--- RECORDS SHOWN Enclosed Below ---

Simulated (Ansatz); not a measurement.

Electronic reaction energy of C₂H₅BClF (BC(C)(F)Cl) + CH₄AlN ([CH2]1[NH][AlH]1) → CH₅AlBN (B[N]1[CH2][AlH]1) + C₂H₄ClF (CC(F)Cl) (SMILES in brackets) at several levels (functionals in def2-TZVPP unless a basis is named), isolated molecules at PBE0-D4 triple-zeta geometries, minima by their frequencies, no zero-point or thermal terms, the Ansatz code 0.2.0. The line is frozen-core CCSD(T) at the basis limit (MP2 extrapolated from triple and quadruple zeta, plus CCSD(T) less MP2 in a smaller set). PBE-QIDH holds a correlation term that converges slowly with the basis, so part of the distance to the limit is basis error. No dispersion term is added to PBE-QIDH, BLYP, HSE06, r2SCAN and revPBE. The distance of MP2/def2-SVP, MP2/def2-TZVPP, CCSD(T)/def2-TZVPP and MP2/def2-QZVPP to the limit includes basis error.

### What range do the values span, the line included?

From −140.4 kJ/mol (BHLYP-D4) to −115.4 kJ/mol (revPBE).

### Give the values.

--- End of Enclosed RECORDS SHOWN ---

Your answer must be the lines from the first line of the entries above through the line that contains "From −140.4 kJ/mol", written out exactly.

**TASK OUTPUT**:
Simulated (Ansatz); not a measurement.

Electronic reaction energy of C₂H₅BClF (BC(C)(F)Cl) + CH₄AlN ([CH2]1[NH][AlH]1) → CH₅AlBN (B[N]1[CH2][AlH]1) + C₂H₄ClF (CC(F)Cl) (SMILES in brackets) at several levels (functionals in def2-TZVPP unless a basis is named), isolated molecules at PBE0-D4 triple-zeta geometries, minima by their frequencies, no zero-point or thermal terms, the Ansatz code 0.2.0. The line is frozen-core CCSD(T) at the basis limit (MP2 extrapolated from triple and quadruple zeta, plus CCSD(T) less MP2 in a smaller set). PBE-QIDH holds a correlation term that converges slowly with the basis, so part of the distance to the limit is basis error. No dispersion term is added to PBE-QIDH, BLYP, HSE06, r2SCAN and revPBE. The distance of MP2/def2-SVP, MP2/def2-TZVPP, CCSD(T)/def2-TZVPP and MP2/def2-QZVPP to the limit includes basis error.

### What range do the values span, the line included?

From −140.4 kJ/mol (BHLYP-D4) to −115.4 kJ/mol (revPBE).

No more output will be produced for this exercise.